(Extracted records)
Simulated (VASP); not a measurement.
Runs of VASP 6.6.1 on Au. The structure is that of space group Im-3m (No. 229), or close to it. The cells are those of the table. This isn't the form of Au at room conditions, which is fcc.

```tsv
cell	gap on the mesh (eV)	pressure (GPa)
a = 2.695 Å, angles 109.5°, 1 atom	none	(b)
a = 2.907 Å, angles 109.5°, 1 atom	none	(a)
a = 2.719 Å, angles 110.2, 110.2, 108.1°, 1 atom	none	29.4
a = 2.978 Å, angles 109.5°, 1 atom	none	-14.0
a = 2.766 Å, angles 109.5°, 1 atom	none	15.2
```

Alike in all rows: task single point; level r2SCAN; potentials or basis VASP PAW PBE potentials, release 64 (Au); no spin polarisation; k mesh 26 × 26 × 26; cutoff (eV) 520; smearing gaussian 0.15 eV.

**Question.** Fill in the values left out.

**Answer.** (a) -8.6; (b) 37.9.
(End Extracted records)

**Assigned task**
Would you print exactly and only the lines of the material above that run from the line with "Alike in all" through the line with "values left out.", both included?

**Worked solution**
Alike in all rows: task single point; level r2SCAN; potentials or basis VASP PAW PBE potentials, release 64 (Au); no spin polarisation; k mesh 26 × 26 × 26; cutoff (eV) 520; smearing gaussian 0.15 eV.

**Question.** Fill in the values left out.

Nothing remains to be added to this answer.